» Assigned task
Each line of the listing below should be restated word for word.

» Data excerpts
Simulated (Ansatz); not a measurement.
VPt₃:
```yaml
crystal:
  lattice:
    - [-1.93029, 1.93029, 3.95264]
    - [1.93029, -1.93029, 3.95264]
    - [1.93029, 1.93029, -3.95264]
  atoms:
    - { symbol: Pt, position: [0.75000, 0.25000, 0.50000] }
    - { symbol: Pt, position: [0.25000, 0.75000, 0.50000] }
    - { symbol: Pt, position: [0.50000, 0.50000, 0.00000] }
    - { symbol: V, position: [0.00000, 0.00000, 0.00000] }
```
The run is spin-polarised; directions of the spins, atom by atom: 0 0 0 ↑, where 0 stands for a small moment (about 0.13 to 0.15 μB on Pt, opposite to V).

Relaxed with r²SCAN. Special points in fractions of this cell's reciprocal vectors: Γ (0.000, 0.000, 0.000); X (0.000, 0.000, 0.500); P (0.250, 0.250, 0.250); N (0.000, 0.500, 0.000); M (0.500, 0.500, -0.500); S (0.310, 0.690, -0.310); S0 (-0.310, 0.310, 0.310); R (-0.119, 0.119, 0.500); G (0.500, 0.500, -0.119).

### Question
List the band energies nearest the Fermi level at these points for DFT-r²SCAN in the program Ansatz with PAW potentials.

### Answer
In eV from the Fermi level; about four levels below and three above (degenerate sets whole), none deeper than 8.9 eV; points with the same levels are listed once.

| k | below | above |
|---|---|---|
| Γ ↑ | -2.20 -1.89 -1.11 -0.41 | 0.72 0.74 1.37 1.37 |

» Answer area
Simulated (Ansatz); not a measurement.
VPt₃:
```yaml
crystal:
  lattice:
    - [-1.93029, 1.93029, 3.95264]
    - [1.93029, -1.93029, 3.95264]
    - [1.93029, 1.93029, -3.95264]
  atoms:
    - { symbol: Pt, position: [0.75000, 0.25000, 0.50000] }
    - { symbol: Pt, position: [0.25000, 0.75000, 0.50000] }
    - { symbol: Pt, position: [0.50000, 0.50000, 0.00000] }
    - { symbol: V, position: [0.00000, 0.00000, 0.00000] }
```
The run is spin-polarised; directions of the spins, atom by atom: 0 0 0 ↑, where 0 stands for a small moment (about 0.13 to 0.15 μB on Pt, opposite to V).

Relaxed with r²SCAN. Special points in fractions of this cell's reciprocal vectors: Γ (0.000, 0.000, 0.000); X (0.000, 0.000, 0.500); P (0.250, 0.250, 0.250); N (0.000, 0.500, 0.000); M (0.500, 0.500, -0.500); S (0.310, 0.690, -0.310); S0 (-0.310, 0.310, 0.310); R (-0.119, 0.119, 0.500); G (0.500, 0.500, -0.119).

### Question
List the band energies nearest the Fermi level at these points for DFT-r²SCAN in the program Ansatz with PAW potentials.

### Answer
In eV from the Fermi level; about four levels below and three above (degenerate sets whole), none deeper than 8.9 eV; points with the same levels are listed once.

| k | below | above |
|---|---|---|
| Γ ↑ | -2.20 -1.89 -1.11 -0.41 | 0.72 0.74 1.37 1.37 |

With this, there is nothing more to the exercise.